**Data records**
* * * * *
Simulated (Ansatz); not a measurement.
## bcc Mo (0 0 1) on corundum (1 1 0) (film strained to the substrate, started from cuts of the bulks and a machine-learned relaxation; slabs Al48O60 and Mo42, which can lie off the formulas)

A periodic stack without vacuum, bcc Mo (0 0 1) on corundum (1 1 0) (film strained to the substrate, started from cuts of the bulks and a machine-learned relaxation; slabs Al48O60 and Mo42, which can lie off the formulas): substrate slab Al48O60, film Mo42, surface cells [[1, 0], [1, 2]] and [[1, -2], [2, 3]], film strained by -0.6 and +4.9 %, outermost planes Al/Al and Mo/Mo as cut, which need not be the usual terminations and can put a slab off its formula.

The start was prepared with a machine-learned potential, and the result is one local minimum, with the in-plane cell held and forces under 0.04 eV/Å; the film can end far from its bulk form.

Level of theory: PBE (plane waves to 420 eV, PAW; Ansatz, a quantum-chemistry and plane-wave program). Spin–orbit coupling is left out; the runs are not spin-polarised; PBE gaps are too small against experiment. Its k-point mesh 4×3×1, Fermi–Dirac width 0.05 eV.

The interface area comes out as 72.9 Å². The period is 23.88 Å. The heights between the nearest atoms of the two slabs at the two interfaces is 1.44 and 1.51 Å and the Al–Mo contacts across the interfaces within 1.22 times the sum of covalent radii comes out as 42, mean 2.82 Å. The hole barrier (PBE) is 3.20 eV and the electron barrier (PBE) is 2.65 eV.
* * * * *

**Assignment**
Above are the records. Print exactly, and only, the lines from the line with "The start was" to the line with "Level of theory: PBE", both inclusive.

**Written solution**
The start was prepared with a machine-learned potential, and the result is one local minimum, with the in-plane cell held and forces under 0.04 eV/Å; the film can end far from its bulk form.

Level of theory: PBE (plane waves to 420 eV, PAW; Ansatz, a quantum-chemistry and plane-wave program). Spin–orbit coupling is left out; the runs are not spin-polarised; PBE gaps are too small against experiment. Its k-point mesh 4×3×1, Fermi–Dirac width 0.05 eV.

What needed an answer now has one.